Work request: Copy every record exactly, with nothing left out.

**** Given information ****
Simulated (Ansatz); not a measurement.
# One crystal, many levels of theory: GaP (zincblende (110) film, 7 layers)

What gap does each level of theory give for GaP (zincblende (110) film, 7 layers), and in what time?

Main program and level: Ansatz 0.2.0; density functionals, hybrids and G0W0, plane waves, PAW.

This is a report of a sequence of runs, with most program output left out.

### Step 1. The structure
****

Answer space:
Simulated (Ansatz); not a measurement.
# One crystal, many levels of theory: GaP (zincblende (110) film, 7 layers)

What gap does each level of theory give for GaP (zincblende (110) film, 7 layers), and in what time?

Main program and level: Ansatz 0.2.0; density functionals, hybrids and G0W0, plane waves, PAW.

This is a report of a sequence of runs, with most program output left out.

### Step 1. The structure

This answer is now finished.